**Work item:**
Reproduce all of the data, making sure that no line differs from the original.

**Extracted material:**
= Beginning of Section =

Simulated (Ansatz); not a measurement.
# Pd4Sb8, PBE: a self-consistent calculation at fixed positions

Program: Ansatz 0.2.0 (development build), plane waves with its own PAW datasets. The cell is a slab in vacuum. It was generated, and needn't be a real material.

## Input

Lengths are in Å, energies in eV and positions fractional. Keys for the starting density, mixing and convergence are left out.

= End of Section =

**Written response:**
Simulated (Ansatz); not a measurement.
# Pd4Sb8, PBE: a self-consistent calculation at fixed positions

Program: Ansatz 0.2.0 (development build), plane waves with its own PAW datasets. The cell is a slab in vacuum. It was generated, and needn't be a real material.

## Input

Lengths are in Å, energies in eV and positions fractional. Keys for the starting density, mixing and convergence are left out.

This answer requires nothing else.